..........

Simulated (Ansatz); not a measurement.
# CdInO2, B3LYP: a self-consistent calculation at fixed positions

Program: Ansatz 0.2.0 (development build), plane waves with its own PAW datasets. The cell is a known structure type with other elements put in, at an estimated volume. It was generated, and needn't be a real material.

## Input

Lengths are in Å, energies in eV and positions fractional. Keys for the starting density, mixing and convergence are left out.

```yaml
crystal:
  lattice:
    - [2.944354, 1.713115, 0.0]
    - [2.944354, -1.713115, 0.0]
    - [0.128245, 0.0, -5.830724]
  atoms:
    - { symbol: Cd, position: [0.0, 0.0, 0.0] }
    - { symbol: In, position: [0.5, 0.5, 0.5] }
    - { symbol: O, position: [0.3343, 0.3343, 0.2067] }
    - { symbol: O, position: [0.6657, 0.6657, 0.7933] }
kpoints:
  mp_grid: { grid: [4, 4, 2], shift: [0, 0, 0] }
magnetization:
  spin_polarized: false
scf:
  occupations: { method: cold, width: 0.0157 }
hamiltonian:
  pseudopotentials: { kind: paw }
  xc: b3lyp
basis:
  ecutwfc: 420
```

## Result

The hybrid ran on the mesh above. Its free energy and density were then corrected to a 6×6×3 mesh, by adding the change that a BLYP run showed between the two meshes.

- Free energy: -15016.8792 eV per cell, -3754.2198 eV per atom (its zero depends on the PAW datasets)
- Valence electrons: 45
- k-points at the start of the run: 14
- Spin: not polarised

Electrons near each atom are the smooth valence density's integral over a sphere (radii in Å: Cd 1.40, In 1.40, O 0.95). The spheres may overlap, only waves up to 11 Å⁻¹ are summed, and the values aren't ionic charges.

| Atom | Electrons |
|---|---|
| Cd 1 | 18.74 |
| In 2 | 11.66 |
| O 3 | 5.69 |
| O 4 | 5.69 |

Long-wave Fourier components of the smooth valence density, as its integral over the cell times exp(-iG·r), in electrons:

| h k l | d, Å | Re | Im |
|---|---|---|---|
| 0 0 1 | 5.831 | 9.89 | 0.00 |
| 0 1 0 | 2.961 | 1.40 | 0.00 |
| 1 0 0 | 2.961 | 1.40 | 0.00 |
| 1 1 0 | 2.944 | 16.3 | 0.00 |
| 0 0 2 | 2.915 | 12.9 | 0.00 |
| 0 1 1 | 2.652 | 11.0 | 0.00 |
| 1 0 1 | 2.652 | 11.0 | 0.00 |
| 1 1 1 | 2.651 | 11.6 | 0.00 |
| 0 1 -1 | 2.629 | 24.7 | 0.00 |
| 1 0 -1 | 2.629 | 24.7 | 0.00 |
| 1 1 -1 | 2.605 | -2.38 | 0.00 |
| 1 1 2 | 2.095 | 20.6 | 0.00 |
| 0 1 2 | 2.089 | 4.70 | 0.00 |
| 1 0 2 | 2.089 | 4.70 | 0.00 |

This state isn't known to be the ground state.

..........

-- Work request --
Up to and including the line that contains "- Valence electrons: 45", restate each line of the material above word for word, beginning with its first line.

-- Written reply --
Simulated (Ansatz); not a measurement.
# CdInO2, B3LYP: a self-consistent calculation at fixed positions

Program: Ansatz 0.2.0 (development build), plane waves with its own PAW datasets. The cell is a known structure type with other elements put in, at an estimated volume. It was generated, and needn't be a real material.

## Input

Lengths are in Å, energies in eV and positions fractional. Keys for the starting density, mixing and convergence are left out.

```yaml
crystal:
  lattice:
    - [2.944354, 1.713115, 0.0]
    - [2.944354, -1.713115, 0.0]
    - [0.128245, 0.0, -5.830724]
  atoms:
    - { symbol: Cd, position: [0.0, 0.0, 0.0] }
    - { symbol: In, position: [0.5, 0.5, 0.5] }
    - { symbol: O, position: [0.3343, 0.3343, 0.2067] }
    - { symbol: O, position: [0.6657, 0.6657, 0.7933] }
kpoints:
  mp_grid: { grid: [4, 4, 2], shift: [0, 0, 0] }
magnetization:
  spin_polarized: false
scf:
  occupations: { method: cold, width: 0.0157 }
hamiltonian:
  pseudopotentials: { kind: paw }
  xc: b3lyp
basis:
  ecutwfc: 420
```

## Result

The hybrid ran on the mesh above. Its free energy and density were then corrected to a 6×6×3 mesh, by adding the change that a BLYP run showed between the two meshes.

- Free energy: -15016.8792 eV per cell, -3754.2198 eV per atom (its zero depends on the PAW datasets)
- Valence electrons: 45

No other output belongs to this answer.